INFORMATION =>
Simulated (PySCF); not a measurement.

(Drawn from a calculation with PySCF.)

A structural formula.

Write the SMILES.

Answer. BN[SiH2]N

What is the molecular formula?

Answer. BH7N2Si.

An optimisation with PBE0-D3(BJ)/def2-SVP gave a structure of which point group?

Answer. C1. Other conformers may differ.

WORK INSTRUCTION => All of the material should be duplicated exactly.

EXERCISE OUTPUT =>
Simulated (PySCF); not a measurement.

(Drawn from a calculation with PySCF.)

A structural formula.

Write the SMILES.

Answer. BN[SiH2]N

What is the molecular formula?

Answer. BH7N2Si.

An optimisation with PBE0-D3(BJ)/def2-SVP gave a structure of which point group?

Answer. C1. Other conformers may differ.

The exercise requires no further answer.